:: Data extract ::
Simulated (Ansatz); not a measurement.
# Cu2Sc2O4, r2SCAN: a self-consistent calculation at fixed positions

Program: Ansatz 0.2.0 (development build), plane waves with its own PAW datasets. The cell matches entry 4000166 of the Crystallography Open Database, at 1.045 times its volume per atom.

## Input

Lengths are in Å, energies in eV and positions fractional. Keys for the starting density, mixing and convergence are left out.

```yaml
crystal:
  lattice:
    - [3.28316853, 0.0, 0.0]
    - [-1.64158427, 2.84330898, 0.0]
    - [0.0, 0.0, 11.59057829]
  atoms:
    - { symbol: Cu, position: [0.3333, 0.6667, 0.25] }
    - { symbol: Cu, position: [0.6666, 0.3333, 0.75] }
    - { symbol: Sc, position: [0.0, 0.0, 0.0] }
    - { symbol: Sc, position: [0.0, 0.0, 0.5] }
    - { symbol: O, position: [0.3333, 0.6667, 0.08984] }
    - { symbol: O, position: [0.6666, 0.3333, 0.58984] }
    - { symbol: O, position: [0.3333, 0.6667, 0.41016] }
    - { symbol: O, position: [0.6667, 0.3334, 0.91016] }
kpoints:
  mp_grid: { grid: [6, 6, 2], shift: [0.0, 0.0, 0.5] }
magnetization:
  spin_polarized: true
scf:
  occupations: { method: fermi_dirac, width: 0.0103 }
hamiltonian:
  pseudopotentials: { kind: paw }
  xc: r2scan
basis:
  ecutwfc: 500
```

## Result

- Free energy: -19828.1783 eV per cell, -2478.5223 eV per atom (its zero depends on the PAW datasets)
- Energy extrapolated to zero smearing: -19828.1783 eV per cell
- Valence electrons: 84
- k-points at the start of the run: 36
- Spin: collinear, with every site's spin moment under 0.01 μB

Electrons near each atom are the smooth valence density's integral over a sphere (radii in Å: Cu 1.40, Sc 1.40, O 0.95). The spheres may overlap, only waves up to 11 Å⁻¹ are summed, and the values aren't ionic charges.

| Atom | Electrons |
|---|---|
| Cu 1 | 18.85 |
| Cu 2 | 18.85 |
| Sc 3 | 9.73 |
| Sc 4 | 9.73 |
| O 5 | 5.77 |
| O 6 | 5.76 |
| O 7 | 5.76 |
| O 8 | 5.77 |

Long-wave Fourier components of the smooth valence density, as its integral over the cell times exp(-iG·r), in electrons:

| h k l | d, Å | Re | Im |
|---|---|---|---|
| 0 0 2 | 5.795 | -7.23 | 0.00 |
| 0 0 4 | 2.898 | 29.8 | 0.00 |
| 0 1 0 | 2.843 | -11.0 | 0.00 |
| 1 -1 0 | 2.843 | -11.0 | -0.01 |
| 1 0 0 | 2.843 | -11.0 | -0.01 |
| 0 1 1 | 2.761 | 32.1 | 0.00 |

:: Assignment ::
Return exactly the opening lines of the listing above, ending with the line that has "- Valence electrons: 84".

:: Task response ::
Simulated (Ansatz); not a measurement.
# Cu2Sc2O4, r2SCAN: a self-consistent calculation at fixed positions

Program: Ansatz 0.2.0 (development build), plane waves with its own PAW datasets. The cell matches entry 4000166 of the Crystallography Open Database, at 1.045 times its volume per atom.

## Input

Lengths are in Å, energies in eV and positions fractional. Keys for the starting density, mixing and convergence are left out.

```yaml
crystal:
  lattice:
    - [3.28316853, 0.0, 0.0]
    - [-1.64158427, 2.84330898, 0.0]
    - [0.0, 0.0, 11.59057829]
  atoms:
    - { symbol: Cu, position: [0.3333, 0.6667, 0.25] }
    - { symbol: Cu, position: [0.6666, 0.3333, 0.75] }
    - { symbol: Sc, position: [0.0, 0.0, 0.0] }
    - { symbol: Sc, position: [0.0, 0.0, 0.5] }
    - { symbol: O, position: [0.3333, 0.6667, 0.08984] }
    - { symbol: O, position: [0.6666, 0.3333, 0.58984] }
    - { symbol: O, position: [0.3333, 0.6667, 0.41016] }
    - { symbol: O, position: [0.6667, 0.3334, 0.91016] }
kpoints:
  mp_grid: { grid: [6, 6, 2], shift: [0.0, 0.0, 0.5] }
magnetization:
  spin_polarized: true
scf:
  occupations: { method: fermi_dirac, width: 0.0103 }
hamiltonian:
  pseudopotentials: { kind: paw }
  xc: r2scan
basis:
  ecutwfc: 500
```

## Result

- Free energy: -19828.1783 eV per cell, -2478.5223 eV per atom (its zero depends on the PAW datasets)
- Energy extrapolated to zero smearing: -19828.1783 eV per cell
- Valence electrons: 84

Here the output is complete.